• • • •
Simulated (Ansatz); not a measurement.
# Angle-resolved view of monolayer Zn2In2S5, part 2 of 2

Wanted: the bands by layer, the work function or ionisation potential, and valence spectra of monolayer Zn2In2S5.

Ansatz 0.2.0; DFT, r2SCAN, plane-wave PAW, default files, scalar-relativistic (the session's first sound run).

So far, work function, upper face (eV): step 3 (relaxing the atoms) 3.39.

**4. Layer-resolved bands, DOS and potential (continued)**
• • • •

> [Work item]:
Down to the final line, write out all of the material exactly.

> [Exercise output]:
Simulated (Ansatz); not a measurement.
# Angle-resolved view of monolayer Zn2In2S5, part 2 of 2

Wanted: the bands by layer, the work function or ionisation potential, and valence spectra of monolayer Zn2In2S5.

Ansatz 0.2.0; DFT, r2SCAN, plane-wave PAW, default files, scalar-relativistic (the session's first sound run).

So far, work function, upper face (eV): step 3 (relaxing the atoms) 3.39.

**4. Layer-resolved bands, DOS and potential (continued)**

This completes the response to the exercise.